Exercise. Restate word for word the entries below, starting with the line with "# NaCl (SMILES" and continuing through the line with "## Step 5: The". Include both of those lines and no others.

Source information.
::::::::

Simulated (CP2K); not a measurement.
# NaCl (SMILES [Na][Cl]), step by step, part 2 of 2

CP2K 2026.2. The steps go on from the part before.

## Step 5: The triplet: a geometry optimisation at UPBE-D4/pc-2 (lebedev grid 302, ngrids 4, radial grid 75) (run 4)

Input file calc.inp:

::::::::

Task output.
# NaCl (SMILES [Na][Cl]), step by step, part 2 of 2

CP2K 2026.2. The steps go on from the part before.

## Step 5: The triplet: a geometry optimisation at UPBE-D4/pc-2 (lebedev grid 302, ngrids 4, radial grid 75) (run 4)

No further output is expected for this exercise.